▶ [Dataset extract]
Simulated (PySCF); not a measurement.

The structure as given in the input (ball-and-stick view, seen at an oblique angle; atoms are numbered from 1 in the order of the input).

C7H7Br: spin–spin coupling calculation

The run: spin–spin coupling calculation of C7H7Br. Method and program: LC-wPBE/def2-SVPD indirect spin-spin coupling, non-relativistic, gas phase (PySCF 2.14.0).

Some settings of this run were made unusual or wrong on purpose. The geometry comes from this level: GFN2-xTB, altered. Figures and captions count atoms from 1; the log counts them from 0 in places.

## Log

▶ [Required action]
Every line from the first entry to the line containing "The run: spin–spin" should be transcribed exactly, and nothing beyond it.

▶ [Your solution]
Simulated (PySCF); not a measurement.

The structure as given in the input (ball-and-stick view, seen at an oblique angle; atoms are numbered from 1 in the order of the input).

C7H7Br: spin–spin coupling calculation

The run: spin–spin coupling calculation of C7H7Br. Method and program: LC-wPBE/def2-SVPD indirect spin-spin coupling, non-relativistic, gas phase (PySCF 2.14.0).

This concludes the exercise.